++++ DATASET EXTRACT
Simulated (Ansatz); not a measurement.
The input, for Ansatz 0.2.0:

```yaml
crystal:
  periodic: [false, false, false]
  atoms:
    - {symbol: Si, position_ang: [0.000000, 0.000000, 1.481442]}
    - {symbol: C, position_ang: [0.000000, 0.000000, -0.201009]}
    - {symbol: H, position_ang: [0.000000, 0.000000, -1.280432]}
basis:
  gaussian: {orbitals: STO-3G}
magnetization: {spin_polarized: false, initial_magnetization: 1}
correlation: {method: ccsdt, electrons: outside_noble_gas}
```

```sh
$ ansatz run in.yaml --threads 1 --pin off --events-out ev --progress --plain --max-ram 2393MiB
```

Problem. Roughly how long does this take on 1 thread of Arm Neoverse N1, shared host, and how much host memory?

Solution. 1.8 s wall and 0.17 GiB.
++++++++

Exact reproduction is required. Give the lines of the data from its first line through the line containing "Problem. Roughly how", and no others.

Simulated (Ansatz); not a measurement.
The input, for Ansatz 0.2.0:

```yaml
crystal:
  periodic: [false, false, false]
  atoms:
    - {symbol: Si, position_ang: [0.000000, 0.000000, 1.481442]}
    - {symbol: C, position_ang: [0.000000, 0.000000, -0.201009]}
    - {symbol: H, position_ang: [0.000000, 0.000000, -1.280432]}
basis:
  gaussian: {orbitals: STO-3G}
magnetization: {spin_polarized: false, initial_magnetization: 1}
correlation: {method: ccsdt, electrons: outside_noble_gas}
```

```sh
$ ansatz run in.yaml --threads 1 --pin off --events-out ev --progress --plain --max-ram 2393MiB
```

Problem. Roughly how long does this take on 1 thread of Arm Neoverse N1, shared host, and how much host memory?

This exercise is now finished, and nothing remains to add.